• [MATERIAL PROVIDED]:
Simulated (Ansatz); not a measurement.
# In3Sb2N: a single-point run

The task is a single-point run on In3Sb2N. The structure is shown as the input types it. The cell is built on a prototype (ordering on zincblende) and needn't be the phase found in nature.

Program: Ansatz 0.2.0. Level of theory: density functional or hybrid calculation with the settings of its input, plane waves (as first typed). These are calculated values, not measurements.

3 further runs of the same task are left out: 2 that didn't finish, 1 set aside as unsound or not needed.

• [ASSIGNED TASK]: Output the listing in full. Leave every line unchanged.

• [ANSWER BOX]:
Simulated (Ansatz); not a measurement.
# In3Sb2N: a single-point run

The task is a single-point run on In3Sb2N. The structure is shown as the input types it. The cell is built on a prototype (ordering on zincblende) and needn't be the phase found in nature.

Program: Ansatz 0.2.0. Level of theory: density functional or hybrid calculation with the settings of its input, plane waves (as first typed). These are calculated values, not measurements.

3 further runs of the same task are left out: 2 that didn't finish, 1 set aside as unsound or not needed.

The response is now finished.